» **ASSIGNED TASK**
Nothing in the data may be altered; copy it all exactly.

» **DATA**
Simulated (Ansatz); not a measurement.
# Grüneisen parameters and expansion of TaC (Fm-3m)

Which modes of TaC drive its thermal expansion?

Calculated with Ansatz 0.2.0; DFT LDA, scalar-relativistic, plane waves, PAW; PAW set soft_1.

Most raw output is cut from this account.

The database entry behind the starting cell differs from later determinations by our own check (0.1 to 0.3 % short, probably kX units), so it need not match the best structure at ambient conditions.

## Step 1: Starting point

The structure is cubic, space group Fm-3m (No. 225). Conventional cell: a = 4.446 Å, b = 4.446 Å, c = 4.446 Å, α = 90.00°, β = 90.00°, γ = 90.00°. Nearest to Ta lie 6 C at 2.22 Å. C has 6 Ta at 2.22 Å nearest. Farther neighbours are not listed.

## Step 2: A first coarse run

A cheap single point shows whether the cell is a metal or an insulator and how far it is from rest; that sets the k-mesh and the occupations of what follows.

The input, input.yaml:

» **REPLY**
Simulated (Ansatz); not a measurement.
# Grüneisen parameters and expansion of TaC (Fm-3m)

Which modes of TaC drive its thermal expansion?

Calculated with Ansatz 0.2.0; DFT LDA, scalar-relativistic, plane waves, PAW; PAW set soft_1.

Most raw output is cut from this account.

The database entry behind the starting cell differs from later determinations by our own check (0.1 to 0.3 % short, probably kX units), so it need not match the best structure at ambient conditions.

## Step 1: Starting point

The structure is cubic, space group Fm-3m (No. 225). Conventional cell: a = 4.446 Å, b = 4.446 Å, c = 4.446 Å, α = 90.00°, β = 90.00°, γ = 90.00°. Nearest to Ta lie 6 C at 2.22 Å. C has 6 Ta at 2.22 Å nearest. Farther neighbours are not listed.

## Step 2: A first coarse run

A cheap single point shows whether the cell is a metal or an insulator and how far it is from rest; that sets the k-mesh and the occupations of what follows.

The input, input.yaml:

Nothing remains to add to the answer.